Record set Start Marker
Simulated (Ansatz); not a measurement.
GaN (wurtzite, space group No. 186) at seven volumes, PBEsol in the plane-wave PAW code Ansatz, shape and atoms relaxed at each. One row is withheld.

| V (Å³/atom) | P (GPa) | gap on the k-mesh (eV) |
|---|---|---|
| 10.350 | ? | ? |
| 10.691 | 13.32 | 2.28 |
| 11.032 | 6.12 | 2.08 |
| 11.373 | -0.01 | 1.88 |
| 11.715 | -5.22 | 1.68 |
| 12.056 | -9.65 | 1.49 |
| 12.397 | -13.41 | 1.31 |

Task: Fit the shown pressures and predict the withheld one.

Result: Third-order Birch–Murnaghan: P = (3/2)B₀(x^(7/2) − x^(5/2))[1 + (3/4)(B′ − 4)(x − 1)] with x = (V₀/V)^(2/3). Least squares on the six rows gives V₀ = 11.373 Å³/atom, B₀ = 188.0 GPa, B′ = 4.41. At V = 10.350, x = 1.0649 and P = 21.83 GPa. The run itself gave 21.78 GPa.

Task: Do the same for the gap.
Record set End Marker

- _Work request_:
Take exactly the lines from the one containing "-0.01 | 1.88 |" through the one containing "Result: Third-order Birch–Murnaghan: P" in the data above, and output them with nothing added.

- _Exercise response_:
| 11.373 | -0.01 | 1.88 |
| 11.715 | -5.22 | 1.68 |
| 12.056 | -9.65 | 1.49 |
| 12.397 | -13.41 | 1.31 |

Task: Fit the shown pressures and predict the withheld one.

Result: Third-order Birch–Murnaghan: P = (3/2)B₀(x^(7/2) − x^(5/2))[1 + (3/4)(B′ − 4)(x − 1)] with x = (V₀/V)^(2/3). Least squares on the six rows gives V₀ = 11.373 Å³/atom, B₀ = 188.0 GPa, B′ = 4.41. At V = 10.350, x = 1.0649 and P = 21.83 GPa. The run itself gave 21.78 GPa.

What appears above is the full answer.